__Brief__: Write out the full listing again, exactly as it stands.

__Information__:
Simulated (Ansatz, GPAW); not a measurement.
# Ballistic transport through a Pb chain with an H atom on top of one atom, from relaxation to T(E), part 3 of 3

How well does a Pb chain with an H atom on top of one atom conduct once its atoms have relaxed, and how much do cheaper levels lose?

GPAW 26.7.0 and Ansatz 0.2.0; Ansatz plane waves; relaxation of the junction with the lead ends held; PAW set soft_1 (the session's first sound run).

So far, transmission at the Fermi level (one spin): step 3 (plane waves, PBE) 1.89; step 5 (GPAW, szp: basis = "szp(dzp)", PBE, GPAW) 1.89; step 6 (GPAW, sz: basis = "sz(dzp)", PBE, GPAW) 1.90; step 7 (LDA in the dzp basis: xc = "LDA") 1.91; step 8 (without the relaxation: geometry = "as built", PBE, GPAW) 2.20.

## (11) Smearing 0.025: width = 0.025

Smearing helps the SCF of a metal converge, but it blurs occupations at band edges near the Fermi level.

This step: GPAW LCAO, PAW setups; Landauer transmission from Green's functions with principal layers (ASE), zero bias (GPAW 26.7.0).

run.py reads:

__Exercise answer__:
Simulated (Ansatz, GPAW); not a measurement.
# Ballistic transport through a Pb chain with an H atom on top of one atom, from relaxation to T(E), part 3 of 3

How well does a Pb chain with an H atom on top of one atom conduct once its atoms have relaxed, and how much do cheaper levels lose?

GPAW 26.7.0 and Ansatz 0.2.0; Ansatz plane waves; relaxation of the junction with the lead ends held; PAW set soft_1 (the session's first sound run).

So far, transmission at the Fermi level (one spin): step 3 (plane waves, PBE) 1.89; step 5 (GPAW, szp: basis = "szp(dzp)", PBE, GPAW) 1.89; step 6 (GPAW, sz: basis = "sz(dzp)", PBE, GPAW) 1.90; step 7 (LDA in the dzp basis: xc = "LDA") 1.91; step 8 (without the relaxation: geometry = "as built", PBE, GPAW) 2.20.

## (11) Smearing 0.025: width = 0.025

Smearing helps the SCF of a metal converge, but it blurs occupations at band edges near the Fermi level.

This step: GPAW LCAO, PAW setups; Landauer transmission from Green's functions with principal layers (ASE), zero bias (GPAW 26.7.0).

run.py reads:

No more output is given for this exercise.